• _Work task_
Every line from the beginning of the data through the line containing "All atoms sit" should be reproduced exactly, and no further lines should be output.

• _Extracted material_
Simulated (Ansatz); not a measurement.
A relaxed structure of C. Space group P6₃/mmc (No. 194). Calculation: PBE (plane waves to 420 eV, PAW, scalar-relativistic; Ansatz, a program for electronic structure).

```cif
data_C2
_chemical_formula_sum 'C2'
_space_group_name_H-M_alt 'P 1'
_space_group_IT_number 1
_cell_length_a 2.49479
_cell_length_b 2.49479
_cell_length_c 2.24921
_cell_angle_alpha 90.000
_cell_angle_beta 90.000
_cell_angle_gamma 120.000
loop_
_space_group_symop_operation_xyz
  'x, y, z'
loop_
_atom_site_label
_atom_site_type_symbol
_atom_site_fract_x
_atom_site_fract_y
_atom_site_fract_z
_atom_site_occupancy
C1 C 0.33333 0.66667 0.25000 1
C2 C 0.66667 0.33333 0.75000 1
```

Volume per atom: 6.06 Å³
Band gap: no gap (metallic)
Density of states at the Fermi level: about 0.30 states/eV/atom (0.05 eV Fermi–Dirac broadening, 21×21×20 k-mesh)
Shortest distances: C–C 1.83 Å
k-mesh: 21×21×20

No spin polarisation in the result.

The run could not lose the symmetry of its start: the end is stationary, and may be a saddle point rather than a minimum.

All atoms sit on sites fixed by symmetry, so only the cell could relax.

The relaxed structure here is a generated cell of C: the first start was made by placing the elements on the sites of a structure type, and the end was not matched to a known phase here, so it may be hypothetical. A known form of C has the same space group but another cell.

• _Exercise response_
Simulated (Ansatz); not a measurement.
A relaxed structure of C. Space group P6₃/mmc (No. 194). Calculation: PBE (plane waves to 420 eV, PAW, scalar-relativistic; Ansatz, a program for electronic structure).

```cif
data_C2
_chemical_formula_sum 'C2'
_space_group_name_H-M_alt 'P 1'
_space_group_IT_number 1
_cell_length_a 2.49479
_cell_length_b 2.49479
_cell_length_c 2.24921
_cell_angle_alpha 90.000
_cell_angle_beta 90.000
_cell_angle_gamma 120.000
loop_
_space_group_symop_operation_xyz
  'x, y, z'
loop_
_atom_site_label
_atom_site_type_symbol
_atom_site_fract_x
_atom_site_fract_y
_atom_site_fract_z
_atom_site_occupancy
C1 C 0.33333 0.66667 0.25000 1
C2 C 0.66667 0.33333 0.75000 1
```

Volume per atom: 6.06 Å³
Band gap: no gap (metallic)
Density of states at the Fermi level: about 0.30 states/eV/atom (0.05 eV Fermi–Dirac broadening, 21×21×20 k-mesh)
Shortest distances: C–C 1.83 Å
k-mesh: 21×21×20

No spin polarisation in the result.

The run could not lose the symmetry of its start: the end is stationary, and may be a saddle point rather than a minimum.

All atoms sit on sites fixed by symmetry, so only the cell could relax.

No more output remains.